> Assigned task
Please write each record out again word for word.

> Recorded data
========================================
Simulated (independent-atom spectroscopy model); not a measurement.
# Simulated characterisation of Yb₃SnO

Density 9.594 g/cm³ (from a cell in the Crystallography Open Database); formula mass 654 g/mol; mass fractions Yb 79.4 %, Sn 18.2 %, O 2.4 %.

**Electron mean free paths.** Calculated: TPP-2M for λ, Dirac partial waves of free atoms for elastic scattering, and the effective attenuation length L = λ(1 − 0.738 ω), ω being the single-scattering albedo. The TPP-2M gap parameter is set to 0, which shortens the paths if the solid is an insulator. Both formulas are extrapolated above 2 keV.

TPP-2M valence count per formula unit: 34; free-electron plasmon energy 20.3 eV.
========================================

> Task output
Simulated (independent-atom spectroscopy model); not a measurement.
# Simulated characterisation of Yb₃SnO

Density 9.594 g/cm³ (from a cell in the Crystallography Open Database); formula mass 654 g/mol; mass fractions Yb 79.4 %, Sn 18.2 %, O 2.4 %.

**Electron mean free paths.** Calculated: TPP-2M for λ, Dirac partial waves of free atoms for elastic scattering, and the effective attenuation length L = λ(1 − 0.738 ω), ω being the single-scattering albedo. The TPP-2M gap parameter is set to 0, which shortens the paths if the solid is an insulator. Both formulas are extrapolated above 2 keV.

TPP-2M valence count per formula unit: 34; free-electron plasmon energy 20.3 eV.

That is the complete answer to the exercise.